WORK INSTRUCTION: Reproduce every entry exactly as written.

DATA RECORDS START
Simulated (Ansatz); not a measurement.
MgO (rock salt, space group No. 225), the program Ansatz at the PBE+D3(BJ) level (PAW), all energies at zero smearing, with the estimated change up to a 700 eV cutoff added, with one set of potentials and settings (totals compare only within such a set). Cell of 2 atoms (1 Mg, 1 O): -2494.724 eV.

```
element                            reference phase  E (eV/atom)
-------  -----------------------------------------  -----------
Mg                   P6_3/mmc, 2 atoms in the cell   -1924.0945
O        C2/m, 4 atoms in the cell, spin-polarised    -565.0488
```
DATA RECORDS END

EXERCISE RESULT:
Simulated (Ansatz); not a measurement.
MgO (rock salt, space group No. 225), the program Ansatz at the PBE+D3(BJ) level (PAW), all energies at zero smearing, with the estimated change up to a 700 eV cutoff added, with one set of potentials and settings (totals compare only within such a set). Cell of 2 atoms (1 Mg, 1 O): -2494.724 eV.

```
element                            reference phase  E (eV/atom)
-------  -----------------------------------------  -----------
Mg                   P6_3/mmc, 2 atoms in the cell   -1924.0945
O        C2/m, 4 atoms in the cell, spin-polarised    -565.0488
```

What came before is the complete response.